*** GIVEN RECORDS Section Begins ***

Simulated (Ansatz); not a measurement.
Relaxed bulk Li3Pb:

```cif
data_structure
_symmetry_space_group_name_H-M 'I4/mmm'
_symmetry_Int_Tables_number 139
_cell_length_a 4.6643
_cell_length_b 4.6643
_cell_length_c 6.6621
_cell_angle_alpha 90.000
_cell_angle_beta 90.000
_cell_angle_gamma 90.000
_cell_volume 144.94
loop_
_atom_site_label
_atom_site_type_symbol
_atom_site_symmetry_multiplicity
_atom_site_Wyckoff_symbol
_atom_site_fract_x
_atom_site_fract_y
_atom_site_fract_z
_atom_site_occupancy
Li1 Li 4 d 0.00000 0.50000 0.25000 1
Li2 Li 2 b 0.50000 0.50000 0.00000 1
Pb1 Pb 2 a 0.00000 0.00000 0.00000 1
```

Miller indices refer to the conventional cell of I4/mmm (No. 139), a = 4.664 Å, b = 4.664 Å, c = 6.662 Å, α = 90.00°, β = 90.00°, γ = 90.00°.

*** GIVEN RECORDS Section Ends ***

*WORK TASK*
Could you repeat every record above exactly as it appears?

*RESPONSE AREA*
Simulated (Ansatz); not a measurement.
Relaxed bulk Li3Pb:

```cif
data_structure
_symmetry_space_group_name_H-M 'I4/mmm'
_symmetry_Int_Tables_number 139
_cell_length_a 4.6643
_cell_length_b 4.6643
_cell_length_c 6.6621
_cell_angle_alpha 90.000
_cell_angle_beta 90.000
_cell_angle_gamma 90.000
_cell_volume 144.94
loop_
_atom_site_label
_atom_site_type_symbol
_atom_site_symmetry_multiplicity
_atom_site_Wyckoff_symbol
_atom_site_fract_x
_atom_site_fract_y
_atom_site_fract_z
_atom_site_occupancy
Li1 Li 4 d 0.00000 0.50000 0.25000 1
Li2 Li 2 b 0.50000 0.50000 0.00000 1
Pb1 Pb 2 a 0.00000 0.00000 0.00000 1
```

Miller indices refer to the conventional cell of I4/mmm (No. 139), a = 4.664 Å, b = 4.664 Å, c = 6.662 Å, α = 90.00°, β = 90.00°, γ = 90.00°.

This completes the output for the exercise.